▶ **DATA EXTRACTS**:
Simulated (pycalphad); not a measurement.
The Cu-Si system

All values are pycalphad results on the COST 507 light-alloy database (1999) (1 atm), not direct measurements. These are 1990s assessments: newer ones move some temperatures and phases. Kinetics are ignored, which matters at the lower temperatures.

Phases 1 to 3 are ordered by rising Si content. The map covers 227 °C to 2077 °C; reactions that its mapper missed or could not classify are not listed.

▶ **REQUIREMENT**: Only the lines from the first line of the records through the one containing "All values are" should be reproduced, exactly, with both of them included.

▶ **REPLY**:
Simulated (pycalphad); not a measurement.
The Cu-Si system

All values are pycalphad results on the COST 507 light-alloy database (1999) (1 atm), not direct measurements. These are 1990s assessments: newer ones move some temperatures and phases. Kinetics are ignored, which matters at the lower temperatures.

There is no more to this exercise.